_WORK REQUEST_
Reproduce this listing from its first line through the line with "## Step 2: SCF on spinors, Ansatz", inclusive, leaving out all that follows.

_RECORDS SUPPLIED_
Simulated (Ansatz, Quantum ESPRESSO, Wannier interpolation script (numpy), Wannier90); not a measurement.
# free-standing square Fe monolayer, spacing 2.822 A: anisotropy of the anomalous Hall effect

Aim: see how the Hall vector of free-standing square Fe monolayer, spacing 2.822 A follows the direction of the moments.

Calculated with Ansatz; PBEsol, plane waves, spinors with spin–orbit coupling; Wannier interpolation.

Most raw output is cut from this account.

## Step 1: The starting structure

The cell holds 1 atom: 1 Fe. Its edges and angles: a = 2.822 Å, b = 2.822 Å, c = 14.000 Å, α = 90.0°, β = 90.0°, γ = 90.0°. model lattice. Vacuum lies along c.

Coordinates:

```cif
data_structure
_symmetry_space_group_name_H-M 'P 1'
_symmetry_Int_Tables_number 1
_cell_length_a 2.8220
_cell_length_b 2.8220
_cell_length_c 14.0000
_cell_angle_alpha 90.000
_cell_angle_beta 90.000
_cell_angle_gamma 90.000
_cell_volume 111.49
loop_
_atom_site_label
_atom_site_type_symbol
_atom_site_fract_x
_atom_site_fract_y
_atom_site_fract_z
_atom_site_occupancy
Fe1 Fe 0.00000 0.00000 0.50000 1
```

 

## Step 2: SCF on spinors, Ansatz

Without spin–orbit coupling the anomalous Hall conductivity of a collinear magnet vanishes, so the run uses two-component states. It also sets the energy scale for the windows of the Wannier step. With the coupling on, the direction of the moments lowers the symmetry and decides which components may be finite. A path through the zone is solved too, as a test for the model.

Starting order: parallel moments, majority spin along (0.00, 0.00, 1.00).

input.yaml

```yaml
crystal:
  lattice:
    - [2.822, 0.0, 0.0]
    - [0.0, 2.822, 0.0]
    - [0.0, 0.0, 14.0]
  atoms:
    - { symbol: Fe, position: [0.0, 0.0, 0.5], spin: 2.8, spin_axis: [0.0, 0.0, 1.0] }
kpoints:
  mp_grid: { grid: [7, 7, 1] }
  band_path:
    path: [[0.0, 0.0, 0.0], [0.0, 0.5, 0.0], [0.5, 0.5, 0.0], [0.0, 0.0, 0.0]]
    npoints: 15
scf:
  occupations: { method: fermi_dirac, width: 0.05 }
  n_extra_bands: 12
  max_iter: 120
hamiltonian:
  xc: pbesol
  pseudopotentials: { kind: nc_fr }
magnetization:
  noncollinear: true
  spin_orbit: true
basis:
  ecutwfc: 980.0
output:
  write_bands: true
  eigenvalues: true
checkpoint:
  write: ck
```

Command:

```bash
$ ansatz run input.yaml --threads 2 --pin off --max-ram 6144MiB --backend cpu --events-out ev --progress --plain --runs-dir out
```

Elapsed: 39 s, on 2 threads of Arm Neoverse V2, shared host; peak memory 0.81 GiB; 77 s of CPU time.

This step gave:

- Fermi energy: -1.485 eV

_RESPONSE AREA_
Simulated (Ansatz, Quantum ESPRESSO, Wannier interpolation script (numpy), Wannier90); not a measurement.
# free-standing square Fe monolayer, spacing 2.822 A: anisotropy of the anomalous Hall effect

Aim: see how the Hall vector of free-standing square Fe monolayer, spacing 2.822 A follows the direction of the moments.

Calculated with Ansatz; PBEsol, plane waves, spinors with spin–orbit coupling; Wannier interpolation.

Most raw output is cut from this account.

## Step 1: The starting structure

The cell holds 1 atom: 1 Fe. Its edges and angles: a = 2.822 Å, b = 2.822 Å, c = 14.000 Å, α = 90.0°, β = 90.0°, γ = 90.0°. model lattice. Vacuum lies along c.

Coordinates:

```cif
data_structure
_symmetry_space_group_name_H-M 'P 1'
_symmetry_Int_Tables_number 1
_cell_length_a 2.8220
_cell_length_b 2.8220
_cell_length_c 14.0000
_cell_angle_alpha 90.000
_cell_angle_beta 90.000
_cell_angle_gamma 90.000
_cell_volume 111.49
loop_
_atom_site_label
_atom_site_type_symbol
_atom_site_fract_x
_atom_site_fract_y
_atom_site_fract_z
_atom_site_occupancy
Fe1 Fe 0.00000 0.00000 0.50000 1
```

 

## Step 2: SCF on spinors, Ansatz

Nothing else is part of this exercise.